---------- RECORDED DATA ----------

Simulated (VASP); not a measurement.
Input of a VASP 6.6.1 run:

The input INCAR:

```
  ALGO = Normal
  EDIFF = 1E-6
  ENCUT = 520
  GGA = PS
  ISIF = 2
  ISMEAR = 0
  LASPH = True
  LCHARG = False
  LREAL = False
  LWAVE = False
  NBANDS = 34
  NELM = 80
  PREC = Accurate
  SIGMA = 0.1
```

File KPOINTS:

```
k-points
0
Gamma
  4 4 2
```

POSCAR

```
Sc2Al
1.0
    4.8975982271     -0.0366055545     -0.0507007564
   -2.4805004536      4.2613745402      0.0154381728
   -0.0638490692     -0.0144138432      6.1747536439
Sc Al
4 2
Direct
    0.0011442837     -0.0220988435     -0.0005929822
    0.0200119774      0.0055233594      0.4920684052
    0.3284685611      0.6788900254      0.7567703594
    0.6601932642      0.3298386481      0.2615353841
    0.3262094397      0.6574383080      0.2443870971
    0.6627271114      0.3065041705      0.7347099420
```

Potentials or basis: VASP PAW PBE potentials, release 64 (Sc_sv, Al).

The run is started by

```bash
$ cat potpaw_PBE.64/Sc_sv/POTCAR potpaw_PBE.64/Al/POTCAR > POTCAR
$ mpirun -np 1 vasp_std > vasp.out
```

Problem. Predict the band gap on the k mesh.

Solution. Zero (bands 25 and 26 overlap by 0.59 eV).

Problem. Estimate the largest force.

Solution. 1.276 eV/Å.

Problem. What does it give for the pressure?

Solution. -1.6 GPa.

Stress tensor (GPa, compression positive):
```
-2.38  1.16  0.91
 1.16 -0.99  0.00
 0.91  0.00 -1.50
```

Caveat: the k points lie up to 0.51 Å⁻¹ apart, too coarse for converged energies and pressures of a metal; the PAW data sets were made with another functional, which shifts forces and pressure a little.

----------

**TASK ITEM**
Repeat, exactly and only, the lines from the beginning of the material through the line that contains "Solution. -1.6 GPa.".

**YOUR SOLUTION**
Simulated (VASP); not a measurement.
Input of a VASP 6.6.1 run:

The input INCAR:

```
  ALGO = Normal
  EDIFF = 1E-6
  ENCUT = 520
  GGA = PS
  ISIF = 2
  ISMEAR = 0
  LASPH = True
  LCHARG = False
  LREAL = False
  LWAVE = False
  NBANDS = 34
  NELM = 80
  PREC = Accurate
  SIGMA = 0.1
```

File KPOINTS:

```
k-points
0
Gamma
  4 4 2
```

POSCAR

```
Sc2Al
1.0
    4.8975982271     -0.0366055545     -0.0507007564
   -2.4805004536      4.2613745402      0.0154381728
   -0.0638490692     -0.0144138432      6.1747536439
Sc Al
4 2
Direct
    0.0011442837     -0.0220988435     -0.0005929822
    0.0200119774      0.0055233594      0.4920684052
    0.3284685611      0.6788900254      0.7567703594
    0.6601932642      0.3298386481      0.2615353841
    0.3262094397      0.6574383080      0.2443870971
    0.6627271114      0.3065041705      0.7347099420
```

Potentials or basis: VASP PAW PBE potentials, release 64 (Sc_sv, Al).

The run is started by

```bash
$ cat potpaw_PBE.64/Sc_sv/POTCAR potpaw_PBE.64/Al/POTCAR > POTCAR
$ mpirun -np 1 vasp_std > vasp.out
```

Problem. Predict the band gap on the k mesh.

Solution. Zero (bands 25 and 26 overlap by 0.59 eV).

Problem. Estimate the largest force.

Solution. 1.276 eV/Å.

Problem. What does it give for the pressure?

Solution. -1.6 GPa.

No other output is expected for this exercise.